-------- Dataset

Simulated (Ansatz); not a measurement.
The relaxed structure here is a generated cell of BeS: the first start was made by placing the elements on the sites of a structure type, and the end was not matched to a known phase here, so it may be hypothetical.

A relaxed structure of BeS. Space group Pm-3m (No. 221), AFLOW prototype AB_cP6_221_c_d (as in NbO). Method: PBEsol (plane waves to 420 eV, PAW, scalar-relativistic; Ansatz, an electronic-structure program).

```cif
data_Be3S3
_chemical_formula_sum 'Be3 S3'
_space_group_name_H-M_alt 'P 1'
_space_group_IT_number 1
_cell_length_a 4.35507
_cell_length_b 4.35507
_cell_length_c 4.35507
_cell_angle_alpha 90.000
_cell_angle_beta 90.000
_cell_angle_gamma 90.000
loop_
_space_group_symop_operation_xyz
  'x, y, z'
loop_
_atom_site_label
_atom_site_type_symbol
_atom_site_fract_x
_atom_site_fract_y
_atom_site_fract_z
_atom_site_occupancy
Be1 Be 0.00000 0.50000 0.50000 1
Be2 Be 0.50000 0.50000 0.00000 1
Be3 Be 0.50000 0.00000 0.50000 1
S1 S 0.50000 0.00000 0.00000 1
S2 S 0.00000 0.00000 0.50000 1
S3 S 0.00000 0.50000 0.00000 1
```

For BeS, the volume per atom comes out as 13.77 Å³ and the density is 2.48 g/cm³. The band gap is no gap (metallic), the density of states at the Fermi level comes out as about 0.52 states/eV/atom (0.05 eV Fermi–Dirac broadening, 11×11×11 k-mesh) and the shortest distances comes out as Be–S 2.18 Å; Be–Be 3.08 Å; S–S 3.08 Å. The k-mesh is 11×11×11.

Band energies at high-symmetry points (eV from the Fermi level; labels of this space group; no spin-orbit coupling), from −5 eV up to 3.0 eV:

----------------

Requirement —
There is a line with "A relaxed structure" and a line with "For BeS, the" above. Copy exactly those two lines and all lines between them, with nothing else.

Response area —
A relaxed structure of BeS. Space group Pm-3m (No. 221), AFLOW prototype AB_cP6_221_c_d (as in NbO). Method: PBEsol (plane waves to 420 eV, PAW, scalar-relativistic; Ansatz, an electronic-structure program).

```cif
data_Be3S3
_chemical_formula_sum 'Be3 S3'
_space_group_name_H-M_alt 'P 1'
_space_group_IT_number 1
_cell_length_a 4.35507
_cell_length_b 4.35507
_cell_length_c 4.35507
_cell_angle_alpha 90.000
_cell_angle_beta 90.000
_cell_angle_gamma 90.000
loop_
_space_group_symop_operation_xyz
  'x, y, z'
loop_
_atom_site_label
_atom_site_type_symbol
_atom_site_fract_x
_atom_site_fract_y
_atom_site_fract_z
_atom_site_occupancy
Be1 Be 0.00000 0.50000 0.50000 1
Be2 Be 0.50000 0.50000 0.00000 1
Be3 Be 0.50000 0.00000 0.50000 1
S1 S 0.50000 0.00000 0.00000 1
S2 S 0.00000 0.00000 0.50000 1
S3 S 0.00000 0.50000 0.00000 1
```

For BeS, the volume per atom comes out as 13.77 Å³ and the density is 2.48 g/cm³. The band gap is no gap (metallic), the density of states at the Fermi level comes out as about 0.52 states/eV/atom (0.05 eV Fermi–Dirac broadening, 11×11×11 k-mesh) and the shortest distances comes out as Be–S 2.18 Å; Be–Be 3.08 Å; S–S 3.08 Å. The k-mesh is 11×11×11.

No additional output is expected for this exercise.